[Start of Attachment]
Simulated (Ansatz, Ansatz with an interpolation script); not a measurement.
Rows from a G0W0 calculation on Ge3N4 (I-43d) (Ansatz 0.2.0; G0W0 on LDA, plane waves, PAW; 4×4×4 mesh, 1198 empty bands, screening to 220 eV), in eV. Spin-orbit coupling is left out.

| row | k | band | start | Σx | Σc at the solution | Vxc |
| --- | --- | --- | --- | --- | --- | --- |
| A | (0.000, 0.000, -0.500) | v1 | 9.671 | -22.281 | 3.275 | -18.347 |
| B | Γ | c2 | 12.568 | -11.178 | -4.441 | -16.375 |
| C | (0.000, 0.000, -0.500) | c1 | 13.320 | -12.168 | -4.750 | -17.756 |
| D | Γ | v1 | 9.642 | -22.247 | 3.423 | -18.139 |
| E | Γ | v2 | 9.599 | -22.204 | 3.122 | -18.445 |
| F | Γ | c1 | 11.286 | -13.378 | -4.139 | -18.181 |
[End of Attachment]

Work item ▸ Your reply must contain each entry, reproduced exactly.

Answer box ▸
Simulated (Ansatz, Ansatz with an interpolation script); not a measurement.
Rows from a G0W0 calculation on Ge3N4 (I-43d) (Ansatz 0.2.0; G0W0 on LDA, plane waves, PAW; 4×4×4 mesh, 1198 empty bands, screening to 220 eV), in eV. Spin-orbit coupling is left out.

| row | k | band | start | Σx | Σc at the solution | Vxc |
| --- | --- | --- | --- | --- | --- | --- |
| A | (0.000, 0.000, -0.500) | v1 | 9.671 | -22.281 | 3.275 | -18.347 |
| B | Γ | c2 | 12.568 | -11.178 | -4.441 | -16.375 |
| C | (0.000, 0.000, -0.500) | c1 | 13.320 | -12.168 | -4.750 | -17.756 |
| D | Γ | v1 | 9.642 | -22.247 | 3.423 | -18.139 |
| E | Γ | v2 | 9.599 | -22.204 | 3.122 | -18.445 |
| F | Γ | c1 | 11.286 | -13.378 | -4.139 | -18.181 |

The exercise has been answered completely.